- - - - - - -

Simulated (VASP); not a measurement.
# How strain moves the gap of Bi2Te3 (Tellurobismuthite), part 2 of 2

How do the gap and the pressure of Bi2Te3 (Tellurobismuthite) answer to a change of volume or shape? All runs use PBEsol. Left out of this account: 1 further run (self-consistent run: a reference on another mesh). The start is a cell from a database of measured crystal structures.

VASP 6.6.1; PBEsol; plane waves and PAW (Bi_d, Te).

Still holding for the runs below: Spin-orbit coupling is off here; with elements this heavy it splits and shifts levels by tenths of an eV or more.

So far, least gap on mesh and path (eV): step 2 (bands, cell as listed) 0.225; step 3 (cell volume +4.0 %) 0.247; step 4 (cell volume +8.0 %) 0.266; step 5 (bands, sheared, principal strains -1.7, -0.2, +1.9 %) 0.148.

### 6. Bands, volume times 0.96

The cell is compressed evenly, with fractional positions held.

- - - - - - -

▶ **WORK ITEM**: Transcribe the records in full, word for word.

▶ **EXERCISE RESULT**:
Simulated (VASP); not a measurement.
# How strain moves the gap of Bi2Te3 (Tellurobismuthite), part 2 of 2

How do the gap and the pressure of Bi2Te3 (Tellurobismuthite) answer to a change of volume or shape? All runs use PBEsol. Left out of this account: 1 further run (self-consistent run: a reference on another mesh). The start is a cell from a database of measured crystal structures.

VASP 6.6.1; PBEsol; plane waves and PAW (Bi_d, Te).

Still holding for the runs below: Spin-orbit coupling is off here; with elements this heavy it splits and shifts levels by tenths of an eV or more.

So far, least gap on mesh and path (eV): step 2 (bands, cell as listed) 0.225; step 3 (cell volume +4.0 %) 0.247; step 4 (cell volume +8.0 %) 0.266; step 5 (bands, sheared, principal strains -1.7, -0.2, +1.9 %) 0.148.

### 6. Bands, volume times 0.96

The cell is compressed evenly, with fractional positions held.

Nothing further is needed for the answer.